All that should be output is the block of lines below from the line with "Lengths are in" to the line with "1 | 17.63 | -0.01 |", both included, exactly as written.

»»

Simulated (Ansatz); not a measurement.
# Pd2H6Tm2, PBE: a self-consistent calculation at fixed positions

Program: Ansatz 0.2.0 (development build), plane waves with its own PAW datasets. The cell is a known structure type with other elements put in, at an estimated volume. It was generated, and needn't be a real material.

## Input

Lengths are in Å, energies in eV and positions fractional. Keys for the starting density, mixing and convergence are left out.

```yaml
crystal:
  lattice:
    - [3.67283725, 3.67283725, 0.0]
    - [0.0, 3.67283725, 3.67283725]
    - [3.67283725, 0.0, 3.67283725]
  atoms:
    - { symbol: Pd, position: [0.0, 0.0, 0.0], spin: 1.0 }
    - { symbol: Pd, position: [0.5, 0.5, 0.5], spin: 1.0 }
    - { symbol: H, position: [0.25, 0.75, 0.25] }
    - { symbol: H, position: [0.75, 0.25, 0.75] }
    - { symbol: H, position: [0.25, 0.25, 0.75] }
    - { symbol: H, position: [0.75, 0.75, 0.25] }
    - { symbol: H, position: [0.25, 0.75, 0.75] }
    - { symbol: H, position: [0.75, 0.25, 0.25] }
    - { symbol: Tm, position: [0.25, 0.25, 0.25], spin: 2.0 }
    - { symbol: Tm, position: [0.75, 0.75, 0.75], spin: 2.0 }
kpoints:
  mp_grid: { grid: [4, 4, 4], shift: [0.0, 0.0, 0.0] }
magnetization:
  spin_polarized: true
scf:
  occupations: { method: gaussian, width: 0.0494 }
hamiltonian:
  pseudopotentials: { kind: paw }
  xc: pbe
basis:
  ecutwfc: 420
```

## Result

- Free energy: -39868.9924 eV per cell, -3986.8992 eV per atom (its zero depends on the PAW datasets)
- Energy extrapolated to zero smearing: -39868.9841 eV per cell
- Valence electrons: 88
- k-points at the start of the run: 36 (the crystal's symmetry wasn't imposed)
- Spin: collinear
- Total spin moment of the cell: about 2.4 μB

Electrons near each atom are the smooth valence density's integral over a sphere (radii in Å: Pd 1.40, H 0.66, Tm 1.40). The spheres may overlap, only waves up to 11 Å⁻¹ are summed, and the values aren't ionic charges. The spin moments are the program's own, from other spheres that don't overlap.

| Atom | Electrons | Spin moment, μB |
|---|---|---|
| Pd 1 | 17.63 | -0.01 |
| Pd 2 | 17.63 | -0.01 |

««

### EXERCISE ANSWER
Lengths are in Å, energies in eV and positions fractional. Keys for the starting density, mixing and convergence are left out.

```yaml
crystal:
  lattice:
    - [3.67283725, 3.67283725, 0.0]
    - [0.0, 3.67283725, 3.67283725]
    - [3.67283725, 0.0, 3.67283725]
  atoms:
    - { symbol: Pd, position: [0.0, 0.0, 0.0], spin: 1.0 }
    - { symbol: Pd, position: [0.5, 0.5, 0.5], spin: 1.0 }
    - { symbol: H, position: [0.25, 0.75, 0.25] }
    - { symbol: H, position: [0.75, 0.25, 0.75] }
    - { symbol: H, position: [0.25, 0.25, 0.75] }
    - { symbol: H, position: [0.75, 0.75, 0.25] }
    - { symbol: H, position: [0.25, 0.75, 0.75] }
    - { symbol: H, position: [0.75, 0.25, 0.25] }
    - { symbol: Tm, position: [0.25, 0.25, 0.25], spin: 2.0 }
    - { symbol: Tm, position: [0.75, 0.75, 0.75], spin: 2.0 }
kpoints:
  mp_grid: { grid: [4, 4, 4], shift: [0.0, 0.0, 0.0] }
magnetization:
  spin_polarized: true
scf:
  occupations: { method: gaussian, width: 0.0494 }
hamiltonian:
  pseudopotentials: { kind: paw }
  xc: pbe
basis:
  ecutwfc: 420
```

## Result

- Free energy: -39868.9924 eV per cell, -3986.8992 eV per atom (its zero depends on the PAW datasets)
- Energy extrapolated to zero smearing: -39868.9841 eV per cell
- Valence electrons: 88
- k-points at the start of the run: 36 (the crystal's symmetry wasn't imposed)
- Spin: collinear
- Total spin moment of the cell: about 2.4 μB

Electrons near each atom are the smooth valence density's integral over a sphere (radii in Å: Pd 1.40, H 0.66, Tm 1.40). The spheres may overlap, only waves up to 11 Å⁻¹ are summed, and the values aren't ionic charges. The spin moments are the program's own, from other spheres that don't overlap.

| Atom | Electrons | Spin moment, μB |
|---|---|---|
| Pd 1 | 17.63 | -0.01 |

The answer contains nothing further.